#####

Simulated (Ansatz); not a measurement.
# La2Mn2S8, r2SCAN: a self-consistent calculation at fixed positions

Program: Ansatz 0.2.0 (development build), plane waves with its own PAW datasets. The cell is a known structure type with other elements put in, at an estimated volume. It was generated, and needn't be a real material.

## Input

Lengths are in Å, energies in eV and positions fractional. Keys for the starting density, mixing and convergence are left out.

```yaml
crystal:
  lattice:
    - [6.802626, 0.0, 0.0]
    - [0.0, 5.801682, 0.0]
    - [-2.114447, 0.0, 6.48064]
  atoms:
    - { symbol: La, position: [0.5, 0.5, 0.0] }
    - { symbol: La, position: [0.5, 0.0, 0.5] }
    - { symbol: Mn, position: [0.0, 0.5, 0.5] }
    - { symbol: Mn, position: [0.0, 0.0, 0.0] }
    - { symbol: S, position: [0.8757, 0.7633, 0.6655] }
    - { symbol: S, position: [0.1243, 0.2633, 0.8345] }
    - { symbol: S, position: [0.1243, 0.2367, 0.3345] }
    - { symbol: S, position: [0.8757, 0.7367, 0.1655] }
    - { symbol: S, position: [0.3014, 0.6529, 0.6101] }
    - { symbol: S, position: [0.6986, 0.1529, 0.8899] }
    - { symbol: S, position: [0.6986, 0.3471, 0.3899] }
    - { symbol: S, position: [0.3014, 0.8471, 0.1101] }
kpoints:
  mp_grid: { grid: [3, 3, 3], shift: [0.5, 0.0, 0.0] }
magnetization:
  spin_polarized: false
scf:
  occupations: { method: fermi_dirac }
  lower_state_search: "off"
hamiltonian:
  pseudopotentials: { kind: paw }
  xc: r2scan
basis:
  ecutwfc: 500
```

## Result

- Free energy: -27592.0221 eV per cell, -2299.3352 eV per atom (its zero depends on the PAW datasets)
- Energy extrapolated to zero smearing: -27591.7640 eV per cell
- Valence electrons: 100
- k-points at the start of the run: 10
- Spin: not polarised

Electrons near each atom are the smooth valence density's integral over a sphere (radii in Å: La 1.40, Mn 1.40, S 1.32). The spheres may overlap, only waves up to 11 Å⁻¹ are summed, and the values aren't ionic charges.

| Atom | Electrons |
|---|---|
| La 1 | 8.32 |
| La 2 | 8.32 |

#####

◆ TASK ITEM
Copy out only the lines above from the one with "- Energy extrapolated" to the one with "La 1 | 8.32 |", inclusive, exactly as they stand.

◆ TASK ANSWER
- Energy extrapolated to zero smearing: -27591.7640 eV per cell
- Valence electrons: 100
- k-points at the start of the run: 10
- Spin: not polarised

Electrons near each atom are the smooth valence density's integral over a sphere (radii in Å: La 1.40, Mn 1.40, S 1.32). The spheres may overlap, only waves up to 11 Å⁻¹ are summed, and the values aren't ionic charges.

| Atom | Electrons |
|---|---|
| La 1 | 8.32 |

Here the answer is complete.